> _Supplied entries_:

□ □ □ □

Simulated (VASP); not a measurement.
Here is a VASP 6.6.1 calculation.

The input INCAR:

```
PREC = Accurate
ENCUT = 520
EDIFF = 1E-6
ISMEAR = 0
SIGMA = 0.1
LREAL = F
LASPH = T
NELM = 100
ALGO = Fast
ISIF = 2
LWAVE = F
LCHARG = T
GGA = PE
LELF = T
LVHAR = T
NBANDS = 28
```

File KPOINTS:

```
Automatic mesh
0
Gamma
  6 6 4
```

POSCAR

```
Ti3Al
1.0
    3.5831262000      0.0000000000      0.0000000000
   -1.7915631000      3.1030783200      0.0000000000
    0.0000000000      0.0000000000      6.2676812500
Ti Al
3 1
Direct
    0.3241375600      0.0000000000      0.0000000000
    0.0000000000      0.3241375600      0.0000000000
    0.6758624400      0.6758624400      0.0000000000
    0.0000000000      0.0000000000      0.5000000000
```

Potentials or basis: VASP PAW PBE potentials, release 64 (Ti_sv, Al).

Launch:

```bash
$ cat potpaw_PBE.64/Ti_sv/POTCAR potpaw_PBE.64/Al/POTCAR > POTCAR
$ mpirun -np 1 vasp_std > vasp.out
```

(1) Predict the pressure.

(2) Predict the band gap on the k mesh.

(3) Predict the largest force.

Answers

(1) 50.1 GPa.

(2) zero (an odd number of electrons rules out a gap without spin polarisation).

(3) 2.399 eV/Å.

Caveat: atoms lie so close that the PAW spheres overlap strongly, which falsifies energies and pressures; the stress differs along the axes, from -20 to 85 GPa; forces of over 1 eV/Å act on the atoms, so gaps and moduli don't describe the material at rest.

□ □ □ □

> _Brief_:
Give back the records word for word. Start at the first line, end at the line containing "(3) 2.399 eV/Å.", and include both.

> _Written reply_:
Simulated (VASP); not a measurement.
Here is a VASP 6.6.1 calculation.

The input INCAR:

```
PREC = Accurate
ENCUT = 520
EDIFF = 1E-6
ISMEAR = 0
SIGMA = 0.1
LREAL = F
LASPH = T
NELM = 100
ALGO = Fast
ISIF = 2
LWAVE = F
LCHARG = T
GGA = PE
LELF = T
LVHAR = T
NBANDS = 28
```

File KPOINTS:

```
Automatic mesh
0
Gamma
  6 6 4
```

POSCAR

```
Ti3Al
1.0
    3.5831262000      0.0000000000      0.0000000000
   -1.7915631000      3.1030783200      0.0000000000
    0.0000000000      0.0000000000      6.2676812500
Ti Al
3 1
Direct
    0.3241375600      0.0000000000      0.0000000000
    0.0000000000      0.3241375600      0.0000000000
    0.6758624400      0.6758624400      0.0000000000
    0.0000000000      0.0000000000      0.5000000000
```

Potentials or basis: VASP PAW PBE potentials, release 64 (Ti_sv, Al).

Launch:

```bash
$ cat potpaw_PBE.64/Ti_sv/POTCAR potpaw_PBE.64/Al/POTCAR > POTCAR
$ mpirun -np 1 vasp_std > vasp.out
```

(1) Predict the pressure.

(2) Predict the band gap on the k mesh.

(3) Predict the largest force.

Answers

(1) 50.1 GPa.

(2) zero (an odd number of electrons rules out a gap without spin polarisation).

(3) 2.399 eV/Å.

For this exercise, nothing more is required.